- _DATASET EXTRACT_
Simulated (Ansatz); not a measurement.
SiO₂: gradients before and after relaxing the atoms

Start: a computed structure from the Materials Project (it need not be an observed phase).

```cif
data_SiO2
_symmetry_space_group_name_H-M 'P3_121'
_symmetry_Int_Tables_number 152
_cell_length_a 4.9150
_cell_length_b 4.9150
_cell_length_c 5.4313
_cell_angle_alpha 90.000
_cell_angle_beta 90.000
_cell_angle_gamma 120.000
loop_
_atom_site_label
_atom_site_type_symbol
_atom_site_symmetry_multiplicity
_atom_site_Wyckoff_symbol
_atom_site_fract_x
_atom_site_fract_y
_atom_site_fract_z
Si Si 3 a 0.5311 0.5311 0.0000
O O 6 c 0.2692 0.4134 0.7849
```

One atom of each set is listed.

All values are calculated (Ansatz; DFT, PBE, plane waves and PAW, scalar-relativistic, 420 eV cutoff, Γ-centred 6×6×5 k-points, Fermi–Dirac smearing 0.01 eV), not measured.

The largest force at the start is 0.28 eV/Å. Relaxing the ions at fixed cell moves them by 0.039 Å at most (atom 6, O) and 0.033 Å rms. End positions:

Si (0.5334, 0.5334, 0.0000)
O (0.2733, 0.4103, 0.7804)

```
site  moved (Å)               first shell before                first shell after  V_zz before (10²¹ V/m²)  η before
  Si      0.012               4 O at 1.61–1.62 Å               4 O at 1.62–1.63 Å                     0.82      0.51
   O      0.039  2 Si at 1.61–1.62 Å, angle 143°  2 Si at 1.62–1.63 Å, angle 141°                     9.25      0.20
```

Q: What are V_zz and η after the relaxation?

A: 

- _WORK REQUEST_
Proceeding from the line containing "O (0.2733, 0.4103, 0.7804)" through the line containing "Q: What are V_zz and η after the relaxation?", transcribe the lines above exactly, both end lines included.

- _EXPECTED ANSWER_
O (0.2733, 0.4103, 0.7804)

```
site  moved (Å)               first shell before                first shell after  V_zz before (10²¹ V/m²)  η before
  Si      0.012               4 O at 1.61–1.62 Å               4 O at 1.62–1.63 Å                     0.82      0.51
   O      0.039  2 Si at 1.61–1.62 Å, angle 143°  2 Si at 1.62–1.63 Å, angle 141°                     9.25      0.20
```

Q: What are V_zz and η after the relaxation?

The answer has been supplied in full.